Extracted information:
********************
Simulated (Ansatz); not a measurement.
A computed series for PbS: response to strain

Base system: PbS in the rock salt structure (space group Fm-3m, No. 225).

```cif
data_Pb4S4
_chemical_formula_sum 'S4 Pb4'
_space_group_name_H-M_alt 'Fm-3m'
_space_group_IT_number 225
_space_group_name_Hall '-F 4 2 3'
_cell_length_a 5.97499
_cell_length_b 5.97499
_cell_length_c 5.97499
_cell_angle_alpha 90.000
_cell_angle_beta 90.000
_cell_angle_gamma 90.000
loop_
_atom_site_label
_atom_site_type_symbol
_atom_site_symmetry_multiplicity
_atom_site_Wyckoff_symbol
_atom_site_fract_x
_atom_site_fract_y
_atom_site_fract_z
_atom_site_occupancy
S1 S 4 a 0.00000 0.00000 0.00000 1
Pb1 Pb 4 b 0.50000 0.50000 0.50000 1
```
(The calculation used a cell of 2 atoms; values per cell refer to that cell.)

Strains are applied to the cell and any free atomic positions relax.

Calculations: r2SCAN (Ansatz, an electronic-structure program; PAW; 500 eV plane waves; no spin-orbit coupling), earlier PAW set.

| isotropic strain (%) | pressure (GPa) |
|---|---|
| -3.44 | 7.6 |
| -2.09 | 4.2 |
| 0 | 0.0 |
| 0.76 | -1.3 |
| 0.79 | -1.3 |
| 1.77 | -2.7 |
********************

Assigned task: Scan the listing above for the line that has "-2.09 | 4.2 |", then copy exactly from that line through the line that has "0.79 | -1.3 |".

Expected answer:
| -2.09 | 4.2 |
| 0 | 0.0 |
| 0.76 | -1.3 |
| 0.79 | -1.3 |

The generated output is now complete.